[REQUIREMENT]:
Please give back, word for word, each line from the start of the entries through the one in which "Figure. Energy and" is found.

[DATASET RECORDS]:
>>>>>
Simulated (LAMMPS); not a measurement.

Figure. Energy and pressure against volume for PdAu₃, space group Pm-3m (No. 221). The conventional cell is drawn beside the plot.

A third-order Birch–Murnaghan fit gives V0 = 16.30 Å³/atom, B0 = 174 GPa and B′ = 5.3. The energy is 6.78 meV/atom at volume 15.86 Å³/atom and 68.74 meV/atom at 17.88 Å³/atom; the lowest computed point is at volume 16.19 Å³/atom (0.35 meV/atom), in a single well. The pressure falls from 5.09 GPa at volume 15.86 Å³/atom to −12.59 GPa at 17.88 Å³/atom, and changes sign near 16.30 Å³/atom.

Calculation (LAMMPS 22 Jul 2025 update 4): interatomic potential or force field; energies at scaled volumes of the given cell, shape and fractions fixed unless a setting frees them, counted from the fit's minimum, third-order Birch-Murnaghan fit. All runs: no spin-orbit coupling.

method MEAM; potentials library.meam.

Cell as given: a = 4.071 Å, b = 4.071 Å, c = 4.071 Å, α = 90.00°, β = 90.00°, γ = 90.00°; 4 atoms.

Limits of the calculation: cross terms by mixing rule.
<<<<<

[TASK RESPONSE]:
Simulated (LAMMPS); not a measurement.

Figure. Energy and pressure against volume for PdAu₃, space group Pm-3m (No. 221). The conventional cell is drawn beside the plot.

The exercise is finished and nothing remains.